→ **DATA TO EXAMINE**
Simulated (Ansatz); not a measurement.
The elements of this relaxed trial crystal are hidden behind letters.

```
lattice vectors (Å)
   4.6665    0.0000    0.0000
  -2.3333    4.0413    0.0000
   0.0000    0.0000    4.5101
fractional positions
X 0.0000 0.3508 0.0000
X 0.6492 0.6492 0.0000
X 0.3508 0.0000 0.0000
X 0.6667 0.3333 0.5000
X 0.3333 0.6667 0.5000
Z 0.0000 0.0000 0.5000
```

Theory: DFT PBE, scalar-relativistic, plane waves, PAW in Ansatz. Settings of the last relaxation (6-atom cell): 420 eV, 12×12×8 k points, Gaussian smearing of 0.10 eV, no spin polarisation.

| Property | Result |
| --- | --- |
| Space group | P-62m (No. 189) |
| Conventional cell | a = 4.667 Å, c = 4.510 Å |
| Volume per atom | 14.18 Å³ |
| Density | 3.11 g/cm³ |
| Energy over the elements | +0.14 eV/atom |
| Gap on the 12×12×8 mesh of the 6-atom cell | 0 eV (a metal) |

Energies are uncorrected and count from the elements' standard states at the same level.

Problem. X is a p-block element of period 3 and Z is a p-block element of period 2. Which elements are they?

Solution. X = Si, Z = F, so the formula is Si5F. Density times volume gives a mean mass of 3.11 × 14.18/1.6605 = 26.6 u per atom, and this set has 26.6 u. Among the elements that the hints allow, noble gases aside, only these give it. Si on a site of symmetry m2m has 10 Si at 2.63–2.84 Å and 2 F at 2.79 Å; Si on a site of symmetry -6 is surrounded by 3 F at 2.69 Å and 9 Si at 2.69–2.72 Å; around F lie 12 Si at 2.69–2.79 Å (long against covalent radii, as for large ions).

→ **REQUIRED ACTION**
The goal is a faithful transcription of every entry above.

→ **ANSWER SECTION**
Simulated (Ansatz); not a measurement.
The elements of this relaxed trial crystal are hidden behind letters.

```
lattice vectors (Å)
   4.6665    0.0000    0.0000
  -2.3333    4.0413    0.0000
   0.0000    0.0000    4.5101
fractional positions
X 0.0000 0.3508 0.0000
X 0.6492 0.6492 0.0000
X 0.3508 0.0000 0.0000
X 0.6667 0.3333 0.5000
X 0.3333 0.6667 0.5000
Z 0.0000 0.0000 0.5000
```

Theory: DFT PBE, scalar-relativistic, plane waves, PAW in Ansatz. Settings of the last relaxation (6-atom cell): 420 eV, 12×12×8 k points, Gaussian smearing of 0.10 eV, no spin polarisation.

| Property | Result |
| --- | --- |
| Space group | P-62m (No. 189) |
| Conventional cell | a = 4.667 Å, c = 4.510 Å |
| Volume per atom | 14.18 Å³ |
| Density | 3.11 g/cm³ |
| Energy over the elements | +0.14 eV/atom |
| Gap on the 12×12×8 mesh of the 6-atom cell | 0 eV (a metal) |

Energies are uncorrected and count from the elements' standard states at the same level.

Problem. X is a p-block element of period 3 and Z is a p-block element of period 2. Which elements are they?

Solution. X = Si, Z = F, so the formula is Si5F. Density times volume gives a mean mass of 3.11 × 14.18/1.6605 = 26.6 u per atom, and this set has 26.6 u. Among the elements that the hints allow, noble gases aside, only these give it. Si on a site of symmetry m2m has 10 Si at 2.63–2.84 Å and 2 F at 2.79 Å; Si on a site of symmetry -6 is surrounded by 3 F at 2.69 Å and 9 Si at 2.69–2.72 Å; around F lie 12 Si at 2.69–2.79 Å (long against covalent radii, as for large ions).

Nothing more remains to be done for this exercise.